■ **Source data**
((

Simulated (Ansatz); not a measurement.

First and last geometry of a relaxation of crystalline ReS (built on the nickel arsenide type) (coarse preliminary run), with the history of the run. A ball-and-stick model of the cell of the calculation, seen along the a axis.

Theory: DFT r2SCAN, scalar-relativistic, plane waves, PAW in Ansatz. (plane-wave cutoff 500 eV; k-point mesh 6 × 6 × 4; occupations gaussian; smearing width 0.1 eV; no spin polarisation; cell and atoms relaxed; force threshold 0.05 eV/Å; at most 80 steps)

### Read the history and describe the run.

))

Reproduce the data. Match each line exactly.

■ **Exercise output**
Simulated (Ansatz); not a measurement.

First and last geometry of a relaxation of crystalline ReS (built on the nickel arsenide type) (coarse preliminary run), with the history of the run. A ball-and-stick model of the cell of the calculation, seen along the a axis.

Theory: DFT r2SCAN, scalar-relativistic, plane waves, PAW in Ansatz. (plane-wave cutoff 500 eV; k-point mesh 6 × 6 × 4; occupations gaussian; smearing width 0.1 eV; no spin polarisation; cell and atoms relaxed; force threshold 0.05 eV/Å; at most 80 steps)

### Read the history and describe the run.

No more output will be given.